ENTRIES SHOWN
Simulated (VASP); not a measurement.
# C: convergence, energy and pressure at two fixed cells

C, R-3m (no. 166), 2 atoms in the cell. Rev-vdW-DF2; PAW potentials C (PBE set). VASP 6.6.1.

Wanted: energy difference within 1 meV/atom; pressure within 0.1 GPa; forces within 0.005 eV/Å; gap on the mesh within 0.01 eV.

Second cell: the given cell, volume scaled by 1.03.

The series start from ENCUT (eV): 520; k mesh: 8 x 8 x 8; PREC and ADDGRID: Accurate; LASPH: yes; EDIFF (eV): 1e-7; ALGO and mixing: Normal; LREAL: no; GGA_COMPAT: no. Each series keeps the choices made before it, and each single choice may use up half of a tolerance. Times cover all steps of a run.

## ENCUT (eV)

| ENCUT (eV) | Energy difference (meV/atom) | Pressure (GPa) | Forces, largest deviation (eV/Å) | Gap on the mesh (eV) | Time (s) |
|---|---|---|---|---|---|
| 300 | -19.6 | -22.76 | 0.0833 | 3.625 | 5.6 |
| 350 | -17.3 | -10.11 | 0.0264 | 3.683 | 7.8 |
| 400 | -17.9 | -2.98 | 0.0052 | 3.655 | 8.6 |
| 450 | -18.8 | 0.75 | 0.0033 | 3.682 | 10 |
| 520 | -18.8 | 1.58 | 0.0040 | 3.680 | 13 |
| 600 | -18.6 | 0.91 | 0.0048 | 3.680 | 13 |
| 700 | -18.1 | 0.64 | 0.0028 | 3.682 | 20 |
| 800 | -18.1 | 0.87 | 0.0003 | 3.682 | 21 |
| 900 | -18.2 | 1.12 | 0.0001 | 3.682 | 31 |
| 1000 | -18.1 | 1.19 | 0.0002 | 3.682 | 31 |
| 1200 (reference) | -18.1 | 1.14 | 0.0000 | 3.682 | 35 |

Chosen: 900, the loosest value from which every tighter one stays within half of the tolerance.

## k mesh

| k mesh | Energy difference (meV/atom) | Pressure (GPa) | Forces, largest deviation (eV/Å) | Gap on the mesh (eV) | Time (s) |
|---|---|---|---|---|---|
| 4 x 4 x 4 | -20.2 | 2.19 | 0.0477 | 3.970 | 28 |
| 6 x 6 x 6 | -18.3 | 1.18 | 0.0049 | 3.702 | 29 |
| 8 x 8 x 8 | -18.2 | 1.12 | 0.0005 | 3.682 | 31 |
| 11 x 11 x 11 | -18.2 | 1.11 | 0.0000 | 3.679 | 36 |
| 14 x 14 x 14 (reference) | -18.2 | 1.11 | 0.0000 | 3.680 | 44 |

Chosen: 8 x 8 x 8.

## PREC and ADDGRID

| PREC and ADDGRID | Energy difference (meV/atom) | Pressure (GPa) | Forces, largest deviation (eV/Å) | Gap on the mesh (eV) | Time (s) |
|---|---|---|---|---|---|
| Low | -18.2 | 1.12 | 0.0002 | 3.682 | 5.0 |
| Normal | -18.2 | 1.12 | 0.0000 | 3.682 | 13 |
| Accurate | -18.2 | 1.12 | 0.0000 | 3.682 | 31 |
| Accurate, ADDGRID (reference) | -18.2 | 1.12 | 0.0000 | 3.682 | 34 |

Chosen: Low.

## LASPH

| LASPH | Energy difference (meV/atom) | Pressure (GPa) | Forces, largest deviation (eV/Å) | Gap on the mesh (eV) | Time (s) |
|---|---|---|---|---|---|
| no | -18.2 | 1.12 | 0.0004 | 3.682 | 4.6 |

WORK INSTRUCTION
In the listing above, please print only the lines from the first one to the line where "C, R-3m (no." appears, exactly as written, both of those lines included.

WRITTEN SOLUTION
Simulated (VASP); not a measurement.
# C: convergence, energy and pressure at two fixed cells

C, R-3m (no. 166), 2 atoms in the cell. Rev-vdW-DF2; PAW potentials C (PBE set). VASP 6.6.1.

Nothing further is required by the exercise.